(Action item): All of the data needs to come back exactly as written.

(Dataset entries):
• • • •

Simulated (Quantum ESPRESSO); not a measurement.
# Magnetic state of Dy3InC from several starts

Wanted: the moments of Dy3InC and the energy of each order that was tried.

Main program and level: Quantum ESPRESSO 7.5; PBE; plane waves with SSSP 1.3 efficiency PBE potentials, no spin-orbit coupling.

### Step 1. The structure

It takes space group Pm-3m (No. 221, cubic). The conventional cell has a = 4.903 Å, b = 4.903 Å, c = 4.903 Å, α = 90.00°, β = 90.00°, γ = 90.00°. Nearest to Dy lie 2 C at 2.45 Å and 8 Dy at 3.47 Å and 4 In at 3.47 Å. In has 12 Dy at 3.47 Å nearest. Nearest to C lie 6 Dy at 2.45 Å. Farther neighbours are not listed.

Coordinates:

• • • •

(Exercise response):
Simulated (Quantum ESPRESSO); not a measurement.
# Magnetic state of Dy3InC from several starts

Wanted: the moments of Dy3InC and the energy of each order that was tried.

Main program and level: Quantum ESPRESSO 7.5; PBE; plane waves with SSSP 1.3 efficiency PBE potentials, no spin-orbit coupling.

### Step 1. The structure

It takes space group Pm-3m (No. 221, cubic). The conventional cell has a = 4.903 Å, b = 4.903 Å, c = 4.903 Å, α = 90.00°, β = 90.00°, γ = 90.00°. Nearest to Dy lie 2 C at 2.45 Å and 8 Dy at 3.47 Å and 4 In at 3.47 Å. In has 12 Dy at 3.47 Å nearest. Nearest to C lie 6 Dy at 2.45 Å. Farther neighbours are not listed.

Coordinates:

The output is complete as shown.